**Data extract**
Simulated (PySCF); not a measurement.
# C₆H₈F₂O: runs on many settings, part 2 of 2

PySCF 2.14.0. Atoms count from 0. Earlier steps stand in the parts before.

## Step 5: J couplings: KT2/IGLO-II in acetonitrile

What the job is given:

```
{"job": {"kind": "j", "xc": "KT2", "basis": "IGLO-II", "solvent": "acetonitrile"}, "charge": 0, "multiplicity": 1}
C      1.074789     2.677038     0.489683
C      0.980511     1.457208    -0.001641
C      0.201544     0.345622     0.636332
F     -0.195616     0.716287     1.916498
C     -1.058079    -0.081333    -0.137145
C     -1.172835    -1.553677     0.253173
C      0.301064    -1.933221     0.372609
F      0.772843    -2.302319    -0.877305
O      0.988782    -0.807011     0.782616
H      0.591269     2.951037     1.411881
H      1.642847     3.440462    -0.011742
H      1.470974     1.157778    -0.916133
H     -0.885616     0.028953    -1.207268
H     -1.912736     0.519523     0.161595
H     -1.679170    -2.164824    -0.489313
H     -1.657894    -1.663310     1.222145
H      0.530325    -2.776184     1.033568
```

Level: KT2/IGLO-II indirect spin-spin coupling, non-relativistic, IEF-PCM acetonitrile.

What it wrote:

**Work item**
What you give back should be exactly the lines of the data above from the line with "## Step 5: J" through the line with "Level: KT2/IGLO-II indirect", both of those included, and nothing more.

**Exercise result**
## Step 5: J couplings: KT2/IGLO-II in acetonitrile

What the job is given:

```
{"job": {"kind": "j", "xc": "KT2", "basis": "IGLO-II", "solvent": "acetonitrile"}, "charge": 0, "multiplicity": 1}
C      1.074789     2.677038     0.489683
C      0.980511     1.457208    -0.001641
C      0.201544     0.345622     0.636332
F     -0.195616     0.716287     1.916498
C     -1.058079    -0.081333    -0.137145
C     -1.172835    -1.553677     0.253173
C      0.301064    -1.933221     0.372609
F      0.772843    -2.302319    -0.877305
O      0.988782    -0.807011     0.782616
H      0.591269     2.951037     1.411881
H      1.642847     3.440462    -0.011742
H      1.470974     1.157778    -0.916133
H     -0.885616     0.028953    -1.207268
H     -1.912736     0.519523     0.161595
H     -1.679170    -2.164824    -0.489313
H     -1.657894    -1.663310     1.222145
H      0.530325    -2.776184     1.033568
```

Level: KT2/IGLO-II indirect spin-spin coupling, non-relativistic, IEF-PCM acetonitrile.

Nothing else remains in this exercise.